= Task item =
Each record must reappear in the answer exactly as it is written.

=== Data to examine ===
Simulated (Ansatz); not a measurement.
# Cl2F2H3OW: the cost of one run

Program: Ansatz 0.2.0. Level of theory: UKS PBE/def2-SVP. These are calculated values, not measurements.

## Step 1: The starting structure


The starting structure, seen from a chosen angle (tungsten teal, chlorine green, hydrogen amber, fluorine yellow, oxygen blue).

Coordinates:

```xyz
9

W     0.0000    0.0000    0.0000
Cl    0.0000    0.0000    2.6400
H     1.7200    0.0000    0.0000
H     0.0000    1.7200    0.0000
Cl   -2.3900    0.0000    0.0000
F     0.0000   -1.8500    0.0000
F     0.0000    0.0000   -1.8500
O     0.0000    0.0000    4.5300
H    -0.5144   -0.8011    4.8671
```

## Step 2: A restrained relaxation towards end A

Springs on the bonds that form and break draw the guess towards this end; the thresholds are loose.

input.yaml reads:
===

= Written solution =
Simulated (Ansatz); not a measurement.
# Cl2F2H3OW: the cost of one run

Program: Ansatz 0.2.0. Level of theory: UKS PBE/def2-SVP. These are calculated values, not measurements.

## Step 1: The starting structure


The starting structure, seen from a chosen angle (tungsten teal, chlorine green, hydrogen amber, fluorine yellow, oxygen blue).

Coordinates:

```xyz
9

W     0.0000    0.0000    0.0000
Cl    0.0000    0.0000    2.6400
H     1.7200    0.0000    0.0000
H     0.0000    1.7200    0.0000
Cl   -2.3900    0.0000    0.0000
F     0.0000   -1.8500    0.0000
F     0.0000    0.0000   -1.8500
O     0.0000    0.0000    4.5300
H    -0.5144   -0.8011    4.8671
```

## Step 2: A restrained relaxation towards end A

Springs on the bonds that form and break draw the guess towards this end; the thresholds are loose.

input.yaml reads:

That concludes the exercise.